+-------+

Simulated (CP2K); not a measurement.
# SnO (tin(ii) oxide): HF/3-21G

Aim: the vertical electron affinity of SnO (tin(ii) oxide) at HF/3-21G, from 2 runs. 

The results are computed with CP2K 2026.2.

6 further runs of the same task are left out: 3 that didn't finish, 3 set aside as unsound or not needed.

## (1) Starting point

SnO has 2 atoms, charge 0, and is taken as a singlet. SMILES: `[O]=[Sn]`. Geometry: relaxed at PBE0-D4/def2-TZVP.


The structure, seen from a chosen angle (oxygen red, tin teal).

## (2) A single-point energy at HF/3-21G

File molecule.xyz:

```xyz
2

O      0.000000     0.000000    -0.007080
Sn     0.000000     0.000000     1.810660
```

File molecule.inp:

+-------+

Please, starting with the first line of the material above, write out each line exactly and finish on the line that includes "SnO has 2 atoms, charge".

Simulated (CP2K); not a measurement.
# SnO (tin(ii) oxide): HF/3-21G

Aim: the vertical electron affinity of SnO (tin(ii) oxide) at HF/3-21G, from 2 runs. 

The results are computed with CP2K 2026.2.

6 further runs of the same task are left out: 3 that didn't finish, 3 set aside as unsound or not needed.

## (1) Starting point

SnO has 2 atoms, charge 0, and is taken as a singlet. SMILES: `[O]=[Sn]`. Geometry: relaxed at PBE0-D4/def2-TZVP.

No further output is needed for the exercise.